Records shown —
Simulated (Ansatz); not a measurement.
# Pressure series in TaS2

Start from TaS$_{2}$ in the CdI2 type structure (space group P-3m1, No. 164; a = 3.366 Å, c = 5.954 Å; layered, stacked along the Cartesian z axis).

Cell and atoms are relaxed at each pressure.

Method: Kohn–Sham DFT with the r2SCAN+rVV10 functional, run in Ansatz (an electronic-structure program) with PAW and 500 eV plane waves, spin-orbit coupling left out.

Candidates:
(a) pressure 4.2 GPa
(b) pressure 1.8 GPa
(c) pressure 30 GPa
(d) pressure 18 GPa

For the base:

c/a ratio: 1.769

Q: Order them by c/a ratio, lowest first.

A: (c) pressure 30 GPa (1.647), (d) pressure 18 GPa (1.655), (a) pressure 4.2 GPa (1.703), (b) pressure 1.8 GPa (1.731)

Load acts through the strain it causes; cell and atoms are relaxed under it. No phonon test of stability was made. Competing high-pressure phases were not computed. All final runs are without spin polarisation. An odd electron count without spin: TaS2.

Task item — From the entries above, restate word for word the lines from the line containing "Method: Kohn–Sham DFT" to the line containing "A: (c) pressure", both ends included, and nothing more.

Your solution —
Method: Kohn–Sham DFT with the r2SCAN+rVV10 functional, run in Ansatz (an electronic-structure program) with PAW and 500 eV plane waves, spin-orbit coupling left out.

Candidates:
(a) pressure 4.2 GPa
(b) pressure 1.8 GPa
(c) pressure 30 GPa
(d) pressure 18 GPa

For the base:

c/a ratio: 1.769

Q: Order them by c/a ratio, lowest first.

A: (c) pressure 30 GPa (1.647), (d) pressure 18 GPa (1.655), (a) pressure 4.2 GPa (1.703), (b) pressure 1.8 GPa (1.731)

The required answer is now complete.